### Assignment
Using the data below, output the first line and every line after it up to and including the line containing "These are static", exactly as written and with nothing added.

### Data extract
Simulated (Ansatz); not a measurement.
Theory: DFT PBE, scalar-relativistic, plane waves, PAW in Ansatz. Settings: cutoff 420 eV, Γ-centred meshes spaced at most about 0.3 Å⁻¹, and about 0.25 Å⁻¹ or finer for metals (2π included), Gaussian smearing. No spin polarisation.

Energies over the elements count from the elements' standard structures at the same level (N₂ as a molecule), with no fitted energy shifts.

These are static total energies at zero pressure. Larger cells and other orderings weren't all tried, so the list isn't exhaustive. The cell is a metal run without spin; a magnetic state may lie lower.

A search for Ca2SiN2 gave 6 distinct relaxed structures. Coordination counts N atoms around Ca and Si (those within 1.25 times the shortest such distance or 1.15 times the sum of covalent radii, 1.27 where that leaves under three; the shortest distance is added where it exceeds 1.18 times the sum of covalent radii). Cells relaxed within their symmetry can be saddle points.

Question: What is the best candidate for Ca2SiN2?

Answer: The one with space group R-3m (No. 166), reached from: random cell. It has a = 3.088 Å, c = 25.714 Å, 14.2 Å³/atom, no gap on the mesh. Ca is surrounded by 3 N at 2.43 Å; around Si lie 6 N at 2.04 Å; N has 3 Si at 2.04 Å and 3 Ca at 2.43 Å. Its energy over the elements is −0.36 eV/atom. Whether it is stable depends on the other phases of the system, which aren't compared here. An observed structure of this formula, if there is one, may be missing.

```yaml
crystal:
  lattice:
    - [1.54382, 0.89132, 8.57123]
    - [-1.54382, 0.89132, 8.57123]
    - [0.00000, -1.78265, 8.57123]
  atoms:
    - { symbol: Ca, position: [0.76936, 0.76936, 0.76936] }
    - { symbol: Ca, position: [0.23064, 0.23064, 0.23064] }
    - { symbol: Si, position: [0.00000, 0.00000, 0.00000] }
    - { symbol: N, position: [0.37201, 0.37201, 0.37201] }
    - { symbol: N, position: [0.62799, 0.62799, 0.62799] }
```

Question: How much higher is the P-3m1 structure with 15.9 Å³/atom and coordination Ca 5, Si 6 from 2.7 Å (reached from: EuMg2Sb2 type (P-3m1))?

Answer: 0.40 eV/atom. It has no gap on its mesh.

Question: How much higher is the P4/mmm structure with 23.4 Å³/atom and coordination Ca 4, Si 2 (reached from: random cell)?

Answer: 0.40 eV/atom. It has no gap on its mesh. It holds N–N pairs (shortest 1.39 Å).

### Answer area
Simulated (Ansatz); not a measurement.
Theory: DFT PBE, scalar-relativistic, plane waves, PAW in Ansatz. Settings: cutoff 420 eV, Γ-centred meshes spaced at most about 0.3 Å⁻¹, and about 0.25 Å⁻¹ or finer for metals (2π included), Gaussian smearing. No spin polarisation.

Energies over the elements count from the elements' standard structures at the same level (N₂ as a molecule), with no fitted energy shifts.

These are static total energies at zero pressure. Larger cells and other orderings weren't all tried, so the list isn't exhaustive. The cell is a metal run without spin; a magnetic state may lie lower.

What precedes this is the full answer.